_Exercise:_
How do the records below read from their first line through the line containing "0.8802 | 3.54 |"? Write those lines out exactly.

─── Raw data

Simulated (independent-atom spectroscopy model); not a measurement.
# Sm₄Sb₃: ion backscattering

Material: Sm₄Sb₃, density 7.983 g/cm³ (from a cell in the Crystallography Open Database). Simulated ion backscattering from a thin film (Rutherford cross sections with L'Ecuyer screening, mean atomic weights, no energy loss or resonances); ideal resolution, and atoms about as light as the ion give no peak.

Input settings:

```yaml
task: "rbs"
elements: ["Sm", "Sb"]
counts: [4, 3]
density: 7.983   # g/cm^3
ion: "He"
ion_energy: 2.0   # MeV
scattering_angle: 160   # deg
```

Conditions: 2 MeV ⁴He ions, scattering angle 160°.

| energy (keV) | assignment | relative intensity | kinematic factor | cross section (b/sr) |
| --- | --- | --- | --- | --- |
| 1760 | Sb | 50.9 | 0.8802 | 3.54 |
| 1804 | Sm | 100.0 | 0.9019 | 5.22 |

──────

_Response:_
Simulated (independent-atom spectroscopy model); not a measurement.
# Sm₄Sb₃: ion backscattering

Material: Sm₄Sb₃, density 7.983 g/cm³ (from a cell in the Crystallography Open Database). Simulated ion backscattering from a thin film (Rutherford cross sections with L'Ecuyer screening, mean atomic weights, no energy loss or resonances); ideal resolution, and atoms about as light as the ion give no peak.

Input settings:

```yaml
task: "rbs"
elements: ["Sm", "Sb"]
counts: [4, 3]
density: 7.983   # g/cm^3
ion: "He"
ion_energy: 2.0   # MeV
scattering_angle: 160   # deg
```

Conditions: 2 MeV ⁴He ions, scattering angle 160°.

| energy (keV) | assignment | relative intensity | kinematic factor | cross section (b/sr) |
| --- | --- | --- | --- | --- |
| 1760 | Sb | 50.9 | 0.8802 | 3.54 |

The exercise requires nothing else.